> **EXCERPTED DATA**
• • •
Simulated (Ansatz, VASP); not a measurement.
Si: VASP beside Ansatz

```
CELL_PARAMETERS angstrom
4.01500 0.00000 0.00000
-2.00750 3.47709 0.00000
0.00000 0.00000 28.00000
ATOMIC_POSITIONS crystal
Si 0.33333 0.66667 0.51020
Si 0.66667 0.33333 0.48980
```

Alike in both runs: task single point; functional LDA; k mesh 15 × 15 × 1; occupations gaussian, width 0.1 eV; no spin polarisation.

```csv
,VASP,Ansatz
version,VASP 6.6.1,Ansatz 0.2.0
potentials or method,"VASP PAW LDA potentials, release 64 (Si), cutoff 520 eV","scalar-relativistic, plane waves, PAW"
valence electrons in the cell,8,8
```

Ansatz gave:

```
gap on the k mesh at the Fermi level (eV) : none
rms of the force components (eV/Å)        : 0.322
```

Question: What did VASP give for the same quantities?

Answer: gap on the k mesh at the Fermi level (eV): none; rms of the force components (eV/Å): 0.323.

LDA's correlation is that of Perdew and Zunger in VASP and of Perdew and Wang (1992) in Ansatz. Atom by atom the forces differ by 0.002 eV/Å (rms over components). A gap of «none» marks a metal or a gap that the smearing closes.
• • •

> **WORK REQUEST**
Emit an exact copy of the lines spanning the start of the records to the line containing "Answer: gap on", inclusive, and no other output.

> **WRITTEN SOLUTION**
Simulated (Ansatz, VASP); not a measurement.
Si: VASP beside Ansatz

```
CELL_PARAMETERS angstrom
4.01500 0.00000 0.00000
-2.00750 3.47709 0.00000
0.00000 0.00000 28.00000
ATOMIC_POSITIONS crystal
Si 0.33333 0.66667 0.51020
Si 0.66667 0.33333 0.48980
```

Alike in both runs: task single point; functional LDA; k mesh 15 × 15 × 1; occupations gaussian, width 0.1 eV; no spin polarisation.

```csv
,VASP,Ansatz
version,VASP 6.6.1,Ansatz 0.2.0
potentials or method,"VASP PAW LDA potentials, release 64 (Si), cutoff 520 eV","scalar-relativistic, plane waves, PAW"
valence electrons in the cell,8,8
```

Ansatz gave:

```
gap on the k mesh at the Fermi level (eV) : none
rms of the force components (eV/Å)        : 0.322
```

Question: What did VASP give for the same quantities?

Answer: gap on the k mesh at the Fermi level (eV): none; rms of the force components (eV/Å): 0.323.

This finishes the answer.